- Exercise data
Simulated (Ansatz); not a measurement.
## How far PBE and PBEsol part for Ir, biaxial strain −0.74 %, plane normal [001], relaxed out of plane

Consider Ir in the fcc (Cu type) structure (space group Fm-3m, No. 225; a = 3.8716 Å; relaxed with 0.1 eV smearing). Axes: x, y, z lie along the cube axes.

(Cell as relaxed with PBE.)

- Requirement
Give back all the data exactly as it was written.

- Your solution
Simulated (Ansatz); not a measurement.
## How far PBE and PBEsol part for Ir, biaxial strain −0.74 %, plane normal [001], relaxed out of plane

Consider Ir in the fcc (Cu type) structure (space group Fm-3m, No. 225; a = 3.8716 Å; relaxed with 0.1 eV smearing). Axes: x, y, z lie along the cube axes.

(Cell as relaxed with PBE.)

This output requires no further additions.